#### Assigned task:
Would you please output, word for word, the span of the listing below that opens on the line containing "### Screening of" and closes on the line containing "[Logs are printed"? Include both ends and nothing more.

_ _ _
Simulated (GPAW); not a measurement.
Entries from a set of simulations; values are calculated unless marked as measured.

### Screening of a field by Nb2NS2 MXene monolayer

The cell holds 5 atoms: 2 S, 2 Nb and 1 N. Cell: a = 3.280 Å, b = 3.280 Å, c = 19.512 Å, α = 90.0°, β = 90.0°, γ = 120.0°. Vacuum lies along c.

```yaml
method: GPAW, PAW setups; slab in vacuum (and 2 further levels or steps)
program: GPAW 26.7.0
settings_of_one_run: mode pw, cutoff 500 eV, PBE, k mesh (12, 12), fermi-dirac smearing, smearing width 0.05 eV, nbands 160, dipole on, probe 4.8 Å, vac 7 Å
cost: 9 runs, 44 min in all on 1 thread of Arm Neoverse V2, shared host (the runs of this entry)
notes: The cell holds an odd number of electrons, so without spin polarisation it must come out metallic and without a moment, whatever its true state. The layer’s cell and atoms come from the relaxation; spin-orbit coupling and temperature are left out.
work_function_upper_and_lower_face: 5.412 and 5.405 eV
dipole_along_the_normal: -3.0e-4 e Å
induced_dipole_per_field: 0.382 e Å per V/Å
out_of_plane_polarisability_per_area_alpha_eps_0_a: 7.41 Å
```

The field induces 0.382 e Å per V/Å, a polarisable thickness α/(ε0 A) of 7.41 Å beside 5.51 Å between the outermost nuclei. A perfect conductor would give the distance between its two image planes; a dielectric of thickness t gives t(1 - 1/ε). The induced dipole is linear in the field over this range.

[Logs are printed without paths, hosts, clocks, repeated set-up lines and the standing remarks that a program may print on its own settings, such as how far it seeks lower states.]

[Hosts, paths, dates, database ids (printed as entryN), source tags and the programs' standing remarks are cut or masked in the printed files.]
_ _ _

#### Task response:
### Screening of a field by Nb2NS2 MXene monolayer

The cell holds 5 atoms: 2 S, 2 Nb and 1 N. Cell: a = 3.280 Å, b = 3.280 Å, c = 19.512 Å, α = 90.0°, β = 90.0°, γ = 120.0°. Vacuum lies along c.

```yaml
method: GPAW, PAW setups; slab in vacuum (and 2 further levels or steps)
program: GPAW 26.7.0
settings_of_one_run: mode pw, cutoff 500 eV, PBE, k mesh (12, 12), fermi-dirac smearing, smearing width 0.05 eV, nbands 160, dipole on, probe 4.8 Å, vac 7 Å
cost: 9 runs, 44 min in all on 1 thread of Arm Neoverse V2, shared host (the runs of this entry)
notes: The cell holds an odd number of electrons, so without spin polarisation it must come out metallic and without a moment, whatever its true state. The layer’s cell and atoms come from the relaxation; spin-orbit coupling and temperature are left out.
work_function_upper_and_lower_face: 5.412 and 5.405 eV
dipole_along_the_normal: -3.0e-4 e Å
induced_dipole_per_field: 0.382 e Å per V/Å
out_of_plane_polarisability_per_area_alpha_eps_0_a: 7.41 Å
```

The field induces 0.382 e Å per V/Å, a polarisable thickness α/(ε0 A) of 7.41 Å beside 5.51 Å between the outermost nuclei. A perfect conductor would give the distance between its two image planes; a dielectric of thickness t gives t(1 - 1/ε). The induced dipole is linear in the field over this range.

[Logs are printed without paths, hosts, clocks, repeated set-up lines and the standing remarks that a program may print on its own settings, such as how far it seeks lower states.]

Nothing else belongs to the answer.